-- Opening Marker --

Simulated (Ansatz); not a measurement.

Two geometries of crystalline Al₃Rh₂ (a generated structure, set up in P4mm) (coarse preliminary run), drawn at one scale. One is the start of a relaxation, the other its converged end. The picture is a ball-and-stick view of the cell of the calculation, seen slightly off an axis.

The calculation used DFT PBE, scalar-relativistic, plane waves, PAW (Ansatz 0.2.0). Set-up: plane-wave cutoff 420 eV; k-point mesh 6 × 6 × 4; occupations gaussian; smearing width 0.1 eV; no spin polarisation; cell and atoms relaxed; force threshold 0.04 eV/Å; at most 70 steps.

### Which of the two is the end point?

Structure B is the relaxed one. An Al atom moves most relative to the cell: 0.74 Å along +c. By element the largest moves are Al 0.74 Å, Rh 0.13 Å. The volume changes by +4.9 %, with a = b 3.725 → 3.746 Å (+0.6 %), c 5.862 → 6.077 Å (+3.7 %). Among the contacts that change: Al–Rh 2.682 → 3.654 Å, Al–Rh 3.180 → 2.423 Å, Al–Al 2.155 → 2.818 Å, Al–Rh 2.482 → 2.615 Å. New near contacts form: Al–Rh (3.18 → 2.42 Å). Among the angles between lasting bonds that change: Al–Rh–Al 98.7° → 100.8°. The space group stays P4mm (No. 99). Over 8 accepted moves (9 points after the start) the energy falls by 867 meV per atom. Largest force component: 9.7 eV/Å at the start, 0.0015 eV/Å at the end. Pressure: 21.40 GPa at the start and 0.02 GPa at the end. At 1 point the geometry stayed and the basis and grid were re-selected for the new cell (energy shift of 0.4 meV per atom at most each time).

-- Closing Marker --

Reproduce verbatim only the segment of the listing bounded by the line containing "The calculation used" and the line containing "### Which of the two is the end point?", with both boundary lines included.

The calculation used DFT PBE, scalar-relativistic, plane waves, PAW (Ansatz 0.2.0). Set-up: plane-wave cutoff 420 eV; k-point mesh 6 × 6 × 4; occupations gaussian; smearing width 0.1 eV; no spin polarisation; cell and atoms relaxed; force threshold 0.04 eV/Å; at most 70 steps.

### Which of the two is the end point?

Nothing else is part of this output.